(Data records Opens)

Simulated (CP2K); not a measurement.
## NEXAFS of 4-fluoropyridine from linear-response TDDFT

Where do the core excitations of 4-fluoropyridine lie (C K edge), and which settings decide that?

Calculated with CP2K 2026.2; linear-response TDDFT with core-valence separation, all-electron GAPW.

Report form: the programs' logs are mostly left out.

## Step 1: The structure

(Data records Closes)

*Brief*. Word for word, transcribe the data shown above.

*Task solution*.
Simulated (CP2K); not a measurement.
## NEXAFS of 4-fluoropyridine from linear-response TDDFT

Where do the core excitations of 4-fluoropyridine lie (C K edge), and which settings decide that?

Calculated with CP2K 2026.2; linear-response TDDFT with core-valence separation, all-electron GAPW.

Report form: the programs' logs are mostly left out.

## Step 1: The structure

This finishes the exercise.